### [REQUIREMENT]
The expected output is exactly the lines below, starting at the line with "3.22 | 11.67 |" and ending at the line with "2.65 | 5.47 |", both included; no other line belongs in it.

Segment Open
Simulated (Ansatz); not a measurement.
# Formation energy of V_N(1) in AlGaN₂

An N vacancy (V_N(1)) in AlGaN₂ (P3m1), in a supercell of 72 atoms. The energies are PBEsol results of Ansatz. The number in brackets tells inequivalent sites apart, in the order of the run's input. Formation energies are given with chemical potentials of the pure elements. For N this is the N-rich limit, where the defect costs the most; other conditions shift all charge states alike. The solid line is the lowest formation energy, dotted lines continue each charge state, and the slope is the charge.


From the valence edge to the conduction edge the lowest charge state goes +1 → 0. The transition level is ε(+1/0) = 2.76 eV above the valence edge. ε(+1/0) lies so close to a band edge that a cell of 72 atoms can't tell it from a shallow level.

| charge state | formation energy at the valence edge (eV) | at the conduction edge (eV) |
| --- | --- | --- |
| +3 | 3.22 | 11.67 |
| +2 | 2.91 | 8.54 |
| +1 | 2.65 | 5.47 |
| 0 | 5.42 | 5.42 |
Segment Closed

### [PROBLEM SOLUTION]
| +3 | 3.22 | 11.67 |
| +2 | 2.91 | 8.54 |
| +1 | 2.65 | 5.47 |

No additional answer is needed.